Work task
After the line containing "Wanted: ground state, empty", write nothing more; before it, reproduce every line of the material below exactly, starting with the first.

*****

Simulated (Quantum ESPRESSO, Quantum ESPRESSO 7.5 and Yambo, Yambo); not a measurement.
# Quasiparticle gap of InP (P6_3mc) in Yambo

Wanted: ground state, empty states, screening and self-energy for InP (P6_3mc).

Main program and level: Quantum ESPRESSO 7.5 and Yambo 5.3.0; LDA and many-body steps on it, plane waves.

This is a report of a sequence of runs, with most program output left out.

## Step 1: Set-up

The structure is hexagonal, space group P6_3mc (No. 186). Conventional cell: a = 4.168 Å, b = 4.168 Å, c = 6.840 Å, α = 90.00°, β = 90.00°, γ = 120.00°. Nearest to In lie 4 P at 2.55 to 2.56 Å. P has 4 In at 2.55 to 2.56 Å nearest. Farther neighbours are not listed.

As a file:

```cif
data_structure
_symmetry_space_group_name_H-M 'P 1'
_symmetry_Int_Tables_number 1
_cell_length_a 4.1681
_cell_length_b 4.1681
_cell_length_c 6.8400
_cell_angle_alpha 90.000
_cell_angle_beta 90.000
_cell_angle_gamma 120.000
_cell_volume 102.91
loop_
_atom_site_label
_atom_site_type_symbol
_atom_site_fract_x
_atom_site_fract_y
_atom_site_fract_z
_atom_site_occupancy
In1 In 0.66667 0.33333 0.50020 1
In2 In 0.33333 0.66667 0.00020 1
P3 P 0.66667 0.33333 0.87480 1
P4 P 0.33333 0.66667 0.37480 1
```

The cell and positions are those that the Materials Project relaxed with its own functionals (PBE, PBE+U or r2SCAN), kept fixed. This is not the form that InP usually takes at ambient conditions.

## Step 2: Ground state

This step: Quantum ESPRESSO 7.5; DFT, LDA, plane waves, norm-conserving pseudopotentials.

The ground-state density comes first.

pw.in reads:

*****

Written response
Simulated (Quantum ESPRESSO, Quantum ESPRESSO 7.5 and Yambo, Yambo); not a measurement.
# Quasiparticle gap of InP (P6_3mc) in Yambo

Wanted: ground state, empty states, screening and self-energy for InP (P6_3mc).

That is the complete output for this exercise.